:: WORK ITEM ::
The expected response is the full set of records, unchanged.

:: RECORDED DATA ::
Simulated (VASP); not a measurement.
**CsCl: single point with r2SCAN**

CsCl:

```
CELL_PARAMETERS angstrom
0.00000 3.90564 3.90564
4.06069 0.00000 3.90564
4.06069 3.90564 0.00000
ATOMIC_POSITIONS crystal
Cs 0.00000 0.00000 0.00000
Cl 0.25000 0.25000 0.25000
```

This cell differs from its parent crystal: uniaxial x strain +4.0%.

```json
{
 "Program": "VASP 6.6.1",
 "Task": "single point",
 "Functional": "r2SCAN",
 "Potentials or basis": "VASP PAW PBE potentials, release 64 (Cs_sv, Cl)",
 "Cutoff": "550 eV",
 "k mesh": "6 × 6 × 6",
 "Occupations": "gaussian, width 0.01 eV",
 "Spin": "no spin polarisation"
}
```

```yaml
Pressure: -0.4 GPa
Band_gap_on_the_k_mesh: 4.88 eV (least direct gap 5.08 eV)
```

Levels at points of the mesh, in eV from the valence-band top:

:: YOUR RESPONSE ::
Simulated (VASP); not a measurement.
**CsCl: single point with r2SCAN**

CsCl:

```
CELL_PARAMETERS angstrom
0.00000 3.90564 3.90564
4.06069 0.00000 3.90564
4.06069 3.90564 0.00000
ATOMIC_POSITIONS crystal
Cs 0.00000 0.00000 0.00000
Cl 0.25000 0.25000 0.25000
```

This cell differs from its parent crystal: uniaxial x strain +4.0%.

```json
{
 "Program": "VASP 6.6.1",
 "Task": "single point",
 "Functional": "r2SCAN",
 "Potentials or basis": "VASP PAW PBE potentials, release 64 (Cs_sv, Cl)",
 "Cutoff": "550 eV",
 "k mesh": "6 × 6 × 6",
 "Occupations": "gaussian, width 0.01 eV",
 "Spin": "no spin polarisation"
}
```

```yaml
Pressure: -0.4 GPa
Band_gap_on_the_k_mesh: 4.88 eV (least direct gap 5.08 eV)
```

Levels at points of the mesh, in eV from the valence-band top:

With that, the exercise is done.